Task item –
Lines from the first one down to the one containing "Plane-wave density functional" in the data below are the only ones needed; please return them exactly, both ends included.

__________________________________________________

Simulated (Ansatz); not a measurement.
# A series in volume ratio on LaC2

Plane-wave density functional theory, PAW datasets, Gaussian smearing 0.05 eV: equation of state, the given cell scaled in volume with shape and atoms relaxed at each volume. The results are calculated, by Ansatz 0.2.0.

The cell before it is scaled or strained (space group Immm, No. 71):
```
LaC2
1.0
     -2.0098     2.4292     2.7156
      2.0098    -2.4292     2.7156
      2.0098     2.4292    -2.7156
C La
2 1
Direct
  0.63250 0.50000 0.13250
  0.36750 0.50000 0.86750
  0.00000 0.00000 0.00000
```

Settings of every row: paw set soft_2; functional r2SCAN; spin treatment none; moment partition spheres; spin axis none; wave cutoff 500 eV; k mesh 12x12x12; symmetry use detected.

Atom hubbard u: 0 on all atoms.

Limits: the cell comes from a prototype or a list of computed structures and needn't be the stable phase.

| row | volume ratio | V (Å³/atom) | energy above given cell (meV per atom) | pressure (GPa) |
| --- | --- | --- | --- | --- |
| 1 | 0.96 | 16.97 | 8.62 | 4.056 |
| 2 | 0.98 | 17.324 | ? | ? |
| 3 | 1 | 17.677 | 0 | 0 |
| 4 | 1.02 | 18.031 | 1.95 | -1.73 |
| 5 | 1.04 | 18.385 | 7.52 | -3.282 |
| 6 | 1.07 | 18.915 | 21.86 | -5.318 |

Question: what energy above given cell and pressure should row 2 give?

__________________________________________________

Written answer –
Simulated (Ansatz); not a measurement.
# A series in volume ratio on LaC2

Plane-wave density functional theory, PAW datasets, Gaussian smearing 0.05 eV: equation of state, the given cell scaled in volume with shape and atoms relaxed at each volume. The results are calculated, by Ansatz 0.2.0.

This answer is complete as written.